> **Work task**
Give again only those lines from the start of the entries through the line holding "Problem. How do", leaving them as they are.

> **Information supplied**
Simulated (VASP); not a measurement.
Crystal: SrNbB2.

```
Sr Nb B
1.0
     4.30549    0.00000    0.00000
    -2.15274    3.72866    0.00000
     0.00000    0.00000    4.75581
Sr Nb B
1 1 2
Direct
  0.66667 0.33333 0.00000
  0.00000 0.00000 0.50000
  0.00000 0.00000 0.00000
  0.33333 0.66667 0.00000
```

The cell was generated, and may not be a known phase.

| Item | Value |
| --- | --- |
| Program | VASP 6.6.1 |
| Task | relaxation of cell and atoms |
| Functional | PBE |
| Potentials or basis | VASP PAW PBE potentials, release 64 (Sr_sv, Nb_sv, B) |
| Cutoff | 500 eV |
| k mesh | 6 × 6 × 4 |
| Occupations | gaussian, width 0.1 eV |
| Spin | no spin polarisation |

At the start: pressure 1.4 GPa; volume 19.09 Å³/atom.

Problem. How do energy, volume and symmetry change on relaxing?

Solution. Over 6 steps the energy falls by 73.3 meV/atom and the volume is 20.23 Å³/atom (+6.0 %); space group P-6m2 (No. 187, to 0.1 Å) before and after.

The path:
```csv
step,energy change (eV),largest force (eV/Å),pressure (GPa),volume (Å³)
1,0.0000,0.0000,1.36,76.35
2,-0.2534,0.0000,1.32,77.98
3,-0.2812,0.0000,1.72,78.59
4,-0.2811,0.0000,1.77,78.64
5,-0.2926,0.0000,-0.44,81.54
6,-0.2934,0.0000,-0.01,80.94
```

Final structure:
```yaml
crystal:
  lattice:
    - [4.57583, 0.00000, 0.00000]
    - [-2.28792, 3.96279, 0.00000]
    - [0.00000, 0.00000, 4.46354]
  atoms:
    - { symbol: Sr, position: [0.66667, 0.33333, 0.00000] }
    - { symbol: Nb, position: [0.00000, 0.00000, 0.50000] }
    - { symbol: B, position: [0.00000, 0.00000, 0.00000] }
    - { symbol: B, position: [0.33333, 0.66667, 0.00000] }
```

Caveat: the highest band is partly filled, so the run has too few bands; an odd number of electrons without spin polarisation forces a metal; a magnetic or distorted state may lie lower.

> **Exercise result**
Simulated (VASP); not a measurement.
Crystal: SrNbB2.

```
Sr Nb B
1.0
     4.30549    0.00000    0.00000
    -2.15274    3.72866    0.00000
     0.00000    0.00000    4.75581
Sr Nb B
1 1 2
Direct
  0.66667 0.33333 0.00000
  0.00000 0.00000 0.50000
  0.00000 0.00000 0.00000
  0.33333 0.66667 0.00000
```

The cell was generated, and may not be a known phase.

| Item | Value |
| --- | --- |
| Program | VASP 6.6.1 |
| Task | relaxation of cell and atoms |
| Functional | PBE |
| Potentials or basis | VASP PAW PBE potentials, release 64 (Sr_sv, Nb_sv, B) |
| Cutoff | 500 eV |
| k mesh | 6 × 6 × 4 |
| Occupations | gaussian, width 0.1 eV |
| Spin | no spin polarisation |

At the start: pressure 1.4 GPa; volume 19.09 Å³/atom.

Problem. How do energy, volume and symmetry change on relaxing?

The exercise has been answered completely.